* Assignment *
Output, word for word, every line from the start of the listing down to and including the line that contains "Aim: repeat the"; include nothing else.

* Supplied information *
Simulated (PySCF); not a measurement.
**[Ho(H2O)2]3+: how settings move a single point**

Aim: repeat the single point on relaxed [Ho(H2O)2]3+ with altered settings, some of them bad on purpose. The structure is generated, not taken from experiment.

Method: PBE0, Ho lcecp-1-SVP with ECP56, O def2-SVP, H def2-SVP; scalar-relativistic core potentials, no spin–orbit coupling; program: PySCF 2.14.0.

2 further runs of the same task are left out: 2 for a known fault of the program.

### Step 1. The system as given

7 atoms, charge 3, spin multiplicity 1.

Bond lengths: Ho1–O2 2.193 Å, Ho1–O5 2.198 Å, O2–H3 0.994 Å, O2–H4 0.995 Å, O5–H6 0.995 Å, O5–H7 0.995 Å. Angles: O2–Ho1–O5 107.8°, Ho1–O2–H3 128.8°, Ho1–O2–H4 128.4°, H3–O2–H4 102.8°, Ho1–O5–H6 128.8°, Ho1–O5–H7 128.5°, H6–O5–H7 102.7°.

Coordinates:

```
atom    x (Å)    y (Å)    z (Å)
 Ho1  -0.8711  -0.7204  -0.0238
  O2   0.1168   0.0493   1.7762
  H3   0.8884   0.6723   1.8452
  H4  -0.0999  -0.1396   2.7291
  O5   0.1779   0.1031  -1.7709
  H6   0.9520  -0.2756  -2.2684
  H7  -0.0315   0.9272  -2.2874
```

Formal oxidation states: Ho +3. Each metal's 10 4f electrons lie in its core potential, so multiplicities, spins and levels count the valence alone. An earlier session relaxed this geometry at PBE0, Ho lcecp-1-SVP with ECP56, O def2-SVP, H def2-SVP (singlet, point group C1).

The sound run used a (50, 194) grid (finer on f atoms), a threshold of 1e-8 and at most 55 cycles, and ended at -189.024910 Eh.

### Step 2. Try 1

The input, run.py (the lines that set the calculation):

* Written answer *
Simulated (PySCF); not a measurement.
**[Ho(H2O)2]3+: how settings move a single point**

Aim: repeat the single point on relaxed [Ho(H2O)2]3+ with altered settings, some of them bad on purpose. The structure is generated, not taken from experiment.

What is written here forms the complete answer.